**REQUIRED ACTION**
Copy out, exactly, the first line of the entries below and every line after it through the one containing "Structures of equal".

**INPUT DATA**

*** Begin section ***

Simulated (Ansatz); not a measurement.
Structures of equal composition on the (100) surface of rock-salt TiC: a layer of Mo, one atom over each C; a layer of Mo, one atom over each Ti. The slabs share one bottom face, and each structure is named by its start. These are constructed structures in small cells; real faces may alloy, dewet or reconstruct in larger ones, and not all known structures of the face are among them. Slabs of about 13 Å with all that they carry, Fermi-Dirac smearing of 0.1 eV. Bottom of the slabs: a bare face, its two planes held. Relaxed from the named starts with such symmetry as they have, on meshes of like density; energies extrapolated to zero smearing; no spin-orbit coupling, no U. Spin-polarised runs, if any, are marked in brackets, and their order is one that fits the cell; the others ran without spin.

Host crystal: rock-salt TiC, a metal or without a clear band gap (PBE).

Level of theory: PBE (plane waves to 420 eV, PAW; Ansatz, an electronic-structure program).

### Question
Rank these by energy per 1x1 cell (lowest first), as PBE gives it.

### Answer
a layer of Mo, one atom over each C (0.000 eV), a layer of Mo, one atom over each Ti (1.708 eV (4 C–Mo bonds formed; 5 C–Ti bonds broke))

*** End section ***

**YOUR RESPONSE**
Simulated (Ansatz); not a measurement.
Structures of equal composition on the (100) surface of rock-salt TiC: a layer of Mo, one atom over each C; a layer of Mo, one atom over each Ti. The slabs share one bottom face, and each structure is named by its start. These are constructed structures in small cells; real faces may alloy, dewet or reconstruct in larger ones, and not all known structures of the face are among them. Slabs of about 13 Å with all that they carry, Fermi-Dirac smearing of 0.1 eV. Bottom of the slabs: a bare face, its two planes held. Relaxed from the named starts with such symmetry as they have, on meshes of like density; energies extrapolated to zero smearing; no spin-orbit coupling, no U. Spin-polarised runs, if any, are marked in brackets, and their order is one that fits the cell; the others ran without spin.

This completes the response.